○ ○ ○ ○ ○ ○ ○

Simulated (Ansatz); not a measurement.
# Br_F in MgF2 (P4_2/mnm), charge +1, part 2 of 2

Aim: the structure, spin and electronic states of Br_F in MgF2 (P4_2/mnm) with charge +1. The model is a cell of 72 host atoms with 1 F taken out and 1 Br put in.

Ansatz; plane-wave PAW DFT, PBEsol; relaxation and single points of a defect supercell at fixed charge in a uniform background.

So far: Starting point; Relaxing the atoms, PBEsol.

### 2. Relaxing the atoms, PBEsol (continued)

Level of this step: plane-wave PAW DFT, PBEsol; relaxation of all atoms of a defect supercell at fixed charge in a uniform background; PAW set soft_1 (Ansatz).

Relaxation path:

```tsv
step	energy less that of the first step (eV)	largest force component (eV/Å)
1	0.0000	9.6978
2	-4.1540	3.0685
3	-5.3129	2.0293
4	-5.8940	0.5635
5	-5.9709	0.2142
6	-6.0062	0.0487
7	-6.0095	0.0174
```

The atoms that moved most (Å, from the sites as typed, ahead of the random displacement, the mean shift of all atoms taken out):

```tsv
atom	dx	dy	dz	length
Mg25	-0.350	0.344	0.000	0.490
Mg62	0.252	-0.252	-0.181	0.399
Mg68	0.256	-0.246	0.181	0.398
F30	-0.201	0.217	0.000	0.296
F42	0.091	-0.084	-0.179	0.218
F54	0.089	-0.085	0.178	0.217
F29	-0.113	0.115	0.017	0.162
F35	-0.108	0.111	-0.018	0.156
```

○ ○ ○ ○ ○ ○ ○

TASK ITEM =>
The expected response is the entire listing, repeated word for word.

RESPONSE BOX =>
Simulated (Ansatz); not a measurement.
# Br_F in MgF2 (P4_2/mnm), charge +1, part 2 of 2

Aim: the structure, spin and electronic states of Br_F in MgF2 (P4_2/mnm) with charge +1. The model is a cell of 72 host atoms with 1 F taken out and 1 Br put in.

Ansatz; plane-wave PAW DFT, PBEsol; relaxation and single points of a defect supercell at fixed charge in a uniform background.

So far: Starting point; Relaxing the atoms, PBEsol.

### 2. Relaxing the atoms, PBEsol (continued)

Level of this step: plane-wave PAW DFT, PBEsol; relaxation of all atoms of a defect supercell at fixed charge in a uniform background; PAW set soft_1 (Ansatz).

Relaxation path:

```tsv
step	energy less that of the first step (eV)	largest force component (eV/Å)
1	0.0000	9.6978
2	-4.1540	3.0685
3	-5.3129	2.0293
4	-5.8940	0.5635
5	-5.9709	0.2142
6	-6.0062	0.0487
7	-6.0095	0.0174
```

The atoms that moved most (Å, from the sites as typed, ahead of the random displacement, the mean shift of all atoms taken out):

```tsv
atom	dx	dy	dz	length
Mg25	-0.350	0.344	0.000	0.490
Mg62	0.252	-0.252	-0.181	0.399
Mg68	0.256	-0.246	0.181	0.398
F30	-0.201	0.217	0.000	0.296
F42	0.091	-0.084	-0.179	0.218
F54	0.089	-0.085	0.178	0.217
F29	-0.113	0.115	0.017	0.162
F35	-0.108	0.111	-0.018	0.156
```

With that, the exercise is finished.